* DATA SHOWN *
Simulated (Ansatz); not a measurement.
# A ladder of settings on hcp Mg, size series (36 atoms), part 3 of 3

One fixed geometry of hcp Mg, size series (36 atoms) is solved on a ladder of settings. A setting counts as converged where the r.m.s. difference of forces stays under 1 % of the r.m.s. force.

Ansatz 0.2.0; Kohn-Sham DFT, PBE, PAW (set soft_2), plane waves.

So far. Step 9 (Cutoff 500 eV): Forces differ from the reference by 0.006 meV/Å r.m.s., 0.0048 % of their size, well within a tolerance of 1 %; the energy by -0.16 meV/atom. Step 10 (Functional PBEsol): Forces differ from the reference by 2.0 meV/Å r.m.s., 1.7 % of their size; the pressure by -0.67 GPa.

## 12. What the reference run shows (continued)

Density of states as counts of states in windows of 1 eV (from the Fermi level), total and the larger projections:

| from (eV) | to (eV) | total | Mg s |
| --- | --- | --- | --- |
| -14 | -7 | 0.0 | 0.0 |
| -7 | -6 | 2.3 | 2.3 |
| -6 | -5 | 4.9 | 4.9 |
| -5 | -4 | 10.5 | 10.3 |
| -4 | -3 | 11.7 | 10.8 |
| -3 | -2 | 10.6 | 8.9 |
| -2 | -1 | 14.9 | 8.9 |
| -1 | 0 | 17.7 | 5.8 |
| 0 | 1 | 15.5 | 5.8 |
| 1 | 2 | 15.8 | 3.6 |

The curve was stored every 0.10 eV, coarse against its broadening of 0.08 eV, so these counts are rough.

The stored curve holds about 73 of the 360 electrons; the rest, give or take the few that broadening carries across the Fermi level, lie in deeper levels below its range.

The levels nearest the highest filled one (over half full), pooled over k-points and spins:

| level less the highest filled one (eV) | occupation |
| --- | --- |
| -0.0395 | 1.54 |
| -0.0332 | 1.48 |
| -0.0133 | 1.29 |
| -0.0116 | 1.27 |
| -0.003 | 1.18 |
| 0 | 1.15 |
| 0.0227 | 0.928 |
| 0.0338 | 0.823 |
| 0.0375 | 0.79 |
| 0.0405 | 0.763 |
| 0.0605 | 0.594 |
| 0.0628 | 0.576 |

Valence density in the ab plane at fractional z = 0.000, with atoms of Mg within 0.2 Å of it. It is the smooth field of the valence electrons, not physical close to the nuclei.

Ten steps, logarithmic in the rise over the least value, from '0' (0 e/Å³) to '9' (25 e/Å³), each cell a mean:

* WORK REQUEST *
What is needed is an exact copy of the lines from the start of the listing through the line where "So far. Step" sits, please, both end lines included and nothing more.

* PROBLEM SOLUTION *
Simulated (Ansatz); not a measurement.
# A ladder of settings on hcp Mg, size series (36 atoms), part 3 of 3

One fixed geometry of hcp Mg, size series (36 atoms) is solved on a ladder of settings. A setting counts as converged where the r.m.s. difference of forces stays under 1 % of the r.m.s. force.

Ansatz 0.2.0; Kohn-Sham DFT, PBE, PAW (set soft_2), plane waves.

So far. Step 9 (Cutoff 500 eV): Forces differ from the reference by 0.006 meV/Å r.m.s., 0.0048 % of their size, well within a tolerance of 1 %; the energy by -0.16 meV/atom. Step 10 (Functional PBEsol): Forces differ from the reference by 2.0 meV/Å r.m.s., 1.7 % of their size; the pressure by -0.67 GPa.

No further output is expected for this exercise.